┄┄┄┄┄┄┄┄┄┄┄┄┄┄┄┄┄┄┄┄

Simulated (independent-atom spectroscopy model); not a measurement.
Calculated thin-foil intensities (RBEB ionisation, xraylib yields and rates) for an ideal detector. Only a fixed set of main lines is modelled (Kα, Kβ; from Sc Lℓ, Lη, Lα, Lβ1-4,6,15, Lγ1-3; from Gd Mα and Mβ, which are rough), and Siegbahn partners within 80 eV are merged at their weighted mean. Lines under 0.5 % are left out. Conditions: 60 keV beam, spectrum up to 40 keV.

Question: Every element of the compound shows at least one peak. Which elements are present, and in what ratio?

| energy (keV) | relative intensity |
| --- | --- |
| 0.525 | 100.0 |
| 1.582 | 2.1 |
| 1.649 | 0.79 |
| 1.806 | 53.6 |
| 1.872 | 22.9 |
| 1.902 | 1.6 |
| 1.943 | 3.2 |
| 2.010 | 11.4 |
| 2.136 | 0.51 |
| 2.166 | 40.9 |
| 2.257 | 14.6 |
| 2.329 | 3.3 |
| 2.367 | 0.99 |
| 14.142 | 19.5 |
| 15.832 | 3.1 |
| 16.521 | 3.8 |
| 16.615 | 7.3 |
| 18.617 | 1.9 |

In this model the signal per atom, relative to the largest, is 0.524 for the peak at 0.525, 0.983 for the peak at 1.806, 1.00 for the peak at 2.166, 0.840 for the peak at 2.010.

┄┄┄┄┄┄┄┄┄┄┄┄┄┄┄┄┄┄┄┄

Each line of the material should be returned exactly as it stands.

## [Result]
Simulated (independent-atom spectroscopy model); not a measurement.
Calculated thin-foil intensities (RBEB ionisation, xraylib yields and rates) for an ideal detector. Only a fixed set of main lines is modelled (Kα, Kβ; from Sc Lℓ, Lη, Lα, Lβ1-4,6,15, Lγ1-3; from Gd Mα and Mβ, which are rough), and Siegbahn partners within 80 eV are merged at their weighted mean. Lines under 0.5 % are left out. Conditions: 60 keV beam, spectrum up to 40 keV.

Question: Every element of the compound shows at least one peak. Which elements are present, and in what ratio?

| energy (keV) | relative intensity |
| --- | --- |
| 0.525 | 100.0 |
| 1.582 | 2.1 |
| 1.649 | 0.79 |
| 1.806 | 53.6 |
| 1.872 | 22.9 |
| 1.902 | 1.6 |
| 1.943 | 3.2 |
| 2.010 | 11.4 |
| 2.136 | 0.51 |
| 2.166 | 40.9 |
| 2.257 | 14.6 |
| 2.329 | 3.3 |
| 2.367 | 0.99 |
| 14.142 | 19.5 |
| 15.832 | 3.1 |
| 16.521 | 3.8 |
| 16.615 | 7.3 |
| 18.617 | 1.9 |

In this model the signal per atom, relative to the largest, is 0.524 for the peak at 0.525, 0.983 for the peak at 1.806, 1.00 for the peak at 2.166, 0.840 for the peak at 2.010.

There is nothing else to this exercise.